___ Exercise data ___

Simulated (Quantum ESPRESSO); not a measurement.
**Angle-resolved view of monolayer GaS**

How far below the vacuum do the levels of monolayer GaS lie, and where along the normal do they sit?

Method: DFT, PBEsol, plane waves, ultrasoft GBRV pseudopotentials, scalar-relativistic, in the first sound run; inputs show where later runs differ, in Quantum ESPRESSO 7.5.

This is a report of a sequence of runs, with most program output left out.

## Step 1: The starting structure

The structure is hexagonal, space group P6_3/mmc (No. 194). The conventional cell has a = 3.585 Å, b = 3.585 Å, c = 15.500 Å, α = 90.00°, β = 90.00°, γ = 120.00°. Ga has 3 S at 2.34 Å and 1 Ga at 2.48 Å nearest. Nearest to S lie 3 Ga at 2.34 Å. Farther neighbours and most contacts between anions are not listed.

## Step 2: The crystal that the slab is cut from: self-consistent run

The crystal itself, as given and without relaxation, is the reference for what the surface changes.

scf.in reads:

___

__Work order__
From the first line of the material above down to the line with "## Step 1: The starting structure", output each line exactly; include both of those lines and add no others.

__Exercise output__
Simulated (Quantum ESPRESSO); not a measurement.
**Angle-resolved view of monolayer GaS**

How far below the vacuum do the levels of monolayer GaS lie, and where along the normal do they sit?

Method: DFT, PBEsol, plane waves, ultrasoft GBRV pseudopotentials, scalar-relativistic, in the first sound run; inputs show where later runs differ, in Quantum ESPRESSO 7.5.

This is a report of a sequence of runs, with most program output left out.

## Step 1: The starting structure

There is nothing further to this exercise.